**DATA UNDER STUDY:**
################

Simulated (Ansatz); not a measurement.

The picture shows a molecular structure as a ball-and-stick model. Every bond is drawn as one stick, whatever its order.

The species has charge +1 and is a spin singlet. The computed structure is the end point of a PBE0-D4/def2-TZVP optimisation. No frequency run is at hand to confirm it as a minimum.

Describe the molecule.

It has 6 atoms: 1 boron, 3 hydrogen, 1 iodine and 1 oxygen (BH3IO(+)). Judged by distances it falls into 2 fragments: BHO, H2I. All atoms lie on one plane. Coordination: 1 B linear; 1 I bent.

################

**EXERCISE:**
Scan the listing above for the line that has "The picture shows", then copy exactly from that line through the line that has "Describe the molecule.".

**EXPECTED ANSWER:**
The picture shows a molecular structure as a ball-and-stick model. Every bond is drawn as one stick, whatever its order.

The species has charge +1 and is a spin singlet. The computed structure is the end point of a PBE0-D4/def2-TZVP optimisation. No frequency run is at hand to confirm it as a minimum.

Describe the molecule.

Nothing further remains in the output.